→ Supplied information
=== Begin Enclosure ===

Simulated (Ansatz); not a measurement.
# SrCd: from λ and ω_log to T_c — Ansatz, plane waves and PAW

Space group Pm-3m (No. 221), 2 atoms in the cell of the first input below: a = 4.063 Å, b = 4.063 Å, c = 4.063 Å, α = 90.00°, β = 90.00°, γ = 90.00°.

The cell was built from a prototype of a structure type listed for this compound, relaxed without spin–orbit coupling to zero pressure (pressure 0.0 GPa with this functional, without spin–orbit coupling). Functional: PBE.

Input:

=== End Enclosure ===

All lines from the beginning of the entries through the line marked "The cell was" are to be output exactly; nothing else belongs in the answer.

Simulated (Ansatz); not a measurement.
# SrCd: from λ and ω_log to T_c — Ansatz, plane waves and PAW

Space group Pm-3m (No. 221), 2 atoms in the cell of the first input below: a = 4.063 Å, b = 4.063 Å, c = 4.063 Å, α = 90.00°, β = 90.00°, γ = 90.00°.

The cell was built from a prototype of a structure type listed for this compound, relaxed without spin–orbit coupling to zero pressure (pressure 0.0 GPa with this functional, without spin–orbit coupling). Functional: PBE.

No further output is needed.